— Work item —
Find the line containing "Atom | Electrons |" in the listing below. Repeat it exactly, along with each following line up to and including the one containing "Cl 8 | 6.22 |".

*** Opening of Extracted information ***
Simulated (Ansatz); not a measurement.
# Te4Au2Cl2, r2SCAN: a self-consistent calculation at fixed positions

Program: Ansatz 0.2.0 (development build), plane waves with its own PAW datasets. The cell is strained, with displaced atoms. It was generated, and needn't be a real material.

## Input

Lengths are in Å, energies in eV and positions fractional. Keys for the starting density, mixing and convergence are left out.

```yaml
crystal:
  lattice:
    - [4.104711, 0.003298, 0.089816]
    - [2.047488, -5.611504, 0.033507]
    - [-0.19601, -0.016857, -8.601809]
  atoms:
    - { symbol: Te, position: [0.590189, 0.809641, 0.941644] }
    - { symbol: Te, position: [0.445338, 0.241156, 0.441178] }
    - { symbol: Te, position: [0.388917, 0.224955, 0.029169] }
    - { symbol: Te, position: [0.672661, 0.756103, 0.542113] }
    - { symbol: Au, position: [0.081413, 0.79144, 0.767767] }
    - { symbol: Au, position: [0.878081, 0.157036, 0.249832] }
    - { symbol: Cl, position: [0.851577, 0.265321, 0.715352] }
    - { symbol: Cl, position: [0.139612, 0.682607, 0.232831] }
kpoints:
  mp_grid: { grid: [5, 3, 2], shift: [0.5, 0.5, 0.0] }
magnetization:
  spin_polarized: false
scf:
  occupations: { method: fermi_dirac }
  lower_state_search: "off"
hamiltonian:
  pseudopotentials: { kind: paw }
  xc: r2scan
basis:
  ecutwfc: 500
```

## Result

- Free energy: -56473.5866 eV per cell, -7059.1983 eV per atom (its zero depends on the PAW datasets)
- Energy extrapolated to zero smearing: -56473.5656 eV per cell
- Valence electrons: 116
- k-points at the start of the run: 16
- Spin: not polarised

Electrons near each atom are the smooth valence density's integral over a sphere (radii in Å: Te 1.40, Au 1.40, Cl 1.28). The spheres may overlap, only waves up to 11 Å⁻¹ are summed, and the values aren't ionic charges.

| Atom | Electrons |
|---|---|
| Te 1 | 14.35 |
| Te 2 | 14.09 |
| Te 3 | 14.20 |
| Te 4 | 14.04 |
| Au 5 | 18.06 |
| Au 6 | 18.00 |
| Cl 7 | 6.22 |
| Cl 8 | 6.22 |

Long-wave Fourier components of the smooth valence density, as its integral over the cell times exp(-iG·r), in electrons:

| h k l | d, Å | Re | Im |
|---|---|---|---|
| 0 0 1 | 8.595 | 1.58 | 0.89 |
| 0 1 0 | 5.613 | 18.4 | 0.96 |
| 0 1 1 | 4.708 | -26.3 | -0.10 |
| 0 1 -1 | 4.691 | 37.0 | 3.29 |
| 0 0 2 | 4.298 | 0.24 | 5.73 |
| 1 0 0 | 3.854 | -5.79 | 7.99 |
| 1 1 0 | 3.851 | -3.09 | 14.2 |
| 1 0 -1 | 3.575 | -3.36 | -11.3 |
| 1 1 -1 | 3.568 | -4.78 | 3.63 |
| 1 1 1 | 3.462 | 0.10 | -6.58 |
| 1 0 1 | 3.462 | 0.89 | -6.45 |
*** Close of Extracted information ***

— Your response —
| Atom | Electrons |
|---|---|
| Te 1 | 14.35 |
| Te 2 | 14.09 |
| Te 3 | 14.20 |
| Te 4 | 14.04 |
| Au 5 | 18.06 |
| Au 6 | 18.00 |
| Cl 7 | 6.22 |
| Cl 8 | 6.22 |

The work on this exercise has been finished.